• [Brief]
In the listing below, repeat exactly every line from the first through the line containing "# Bands of In₂S₂", with nothing else.

• [Information shown]
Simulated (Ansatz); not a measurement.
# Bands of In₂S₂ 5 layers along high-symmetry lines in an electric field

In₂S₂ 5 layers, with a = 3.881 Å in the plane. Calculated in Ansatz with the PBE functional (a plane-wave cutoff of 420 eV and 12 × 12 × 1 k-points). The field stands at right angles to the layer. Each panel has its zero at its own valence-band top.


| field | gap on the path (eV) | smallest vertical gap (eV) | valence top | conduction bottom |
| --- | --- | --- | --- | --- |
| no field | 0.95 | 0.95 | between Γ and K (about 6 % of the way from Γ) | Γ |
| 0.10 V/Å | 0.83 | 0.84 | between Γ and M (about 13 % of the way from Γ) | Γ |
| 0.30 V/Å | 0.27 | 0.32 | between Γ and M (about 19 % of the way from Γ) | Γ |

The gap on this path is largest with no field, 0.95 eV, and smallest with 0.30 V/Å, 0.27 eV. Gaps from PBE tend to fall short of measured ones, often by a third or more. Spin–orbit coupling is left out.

• [Solution]
Simulated (Ansatz); not a measurement.
# Bands of In₂S₂ 5 layers along high-symmetry lines in an electric field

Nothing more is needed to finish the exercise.